• Activity:
Return all of the entries exactly, with nothing added or left out.

• Information given:
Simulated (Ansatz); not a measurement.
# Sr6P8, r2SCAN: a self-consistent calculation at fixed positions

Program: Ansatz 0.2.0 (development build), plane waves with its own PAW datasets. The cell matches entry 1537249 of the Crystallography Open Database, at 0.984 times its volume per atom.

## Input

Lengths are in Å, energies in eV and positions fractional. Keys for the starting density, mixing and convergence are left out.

• Worked solution:
Simulated (Ansatz); not a measurement.
# Sr6P8, r2SCAN: a self-consistent calculation at fixed positions

Program: Ansatz 0.2.0 (development build), plane waves with its own PAW datasets. The cell matches entry 1537249 of the Crystallography Open Database, at 0.984 times its volume per atom.

## Input

Lengths are in Å, energies in eV and positions fractional. Keys for the starting density, mixing and convergence are left out.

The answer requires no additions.